● **Excerpted records**:
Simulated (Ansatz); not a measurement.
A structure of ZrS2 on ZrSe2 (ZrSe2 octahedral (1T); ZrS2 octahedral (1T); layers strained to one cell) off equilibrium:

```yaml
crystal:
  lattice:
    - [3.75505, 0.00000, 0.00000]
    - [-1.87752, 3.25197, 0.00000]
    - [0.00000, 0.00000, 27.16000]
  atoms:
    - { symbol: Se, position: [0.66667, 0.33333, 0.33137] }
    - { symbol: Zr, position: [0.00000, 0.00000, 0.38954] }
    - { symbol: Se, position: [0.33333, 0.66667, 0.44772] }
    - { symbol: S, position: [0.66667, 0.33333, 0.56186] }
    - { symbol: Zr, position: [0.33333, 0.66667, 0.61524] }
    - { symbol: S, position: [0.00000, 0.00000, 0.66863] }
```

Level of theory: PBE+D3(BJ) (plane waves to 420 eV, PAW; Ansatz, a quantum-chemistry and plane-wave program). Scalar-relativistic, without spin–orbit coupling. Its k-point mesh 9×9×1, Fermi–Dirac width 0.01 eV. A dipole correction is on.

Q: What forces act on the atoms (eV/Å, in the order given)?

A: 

● **Required action**: Write the lines again exactly, from the first line of the material above to the line that includes "Q: What forces", both included. Leave out all the rest.

● **Written solution**:
Simulated (Ansatz); not a measurement.
A structure of ZrS2 on ZrSe2 (ZrSe2 octahedral (1T); ZrS2 octahedral (1T); layers strained to one cell) off equilibrium:

```yaml
crystal:
  lattice:
    - [3.75505, 0.00000, 0.00000]
    - [-1.87752, 3.25197, 0.00000]
    - [0.00000, 0.00000, 27.16000]
  atoms:
    - { symbol: Se, position: [0.66667, 0.33333, 0.33137] }
    - { symbol: Zr, position: [0.00000, 0.00000, 0.38954] }
    - { symbol: Se, position: [0.33333, 0.66667, 0.44772] }
    - { symbol: S, position: [0.66667, 0.33333, 0.56186] }
    - { symbol: Zr, position: [0.33333, 0.66667, 0.61524] }
    - { symbol: S, position: [0.00000, 0.00000, 0.66863] }
```

Level of theory: PBE+D3(BJ) (plane waves to 420 eV, PAW; Ansatz, a quantum-chemistry and plane-wave program). Scalar-relativistic, without spin–orbit coupling. Its k-point mesh 9×9×1, Fermi–Dirac width 0.01 eV. A dipole correction is on.

Q: What forces act on the atoms (eV/Å, in the order given)?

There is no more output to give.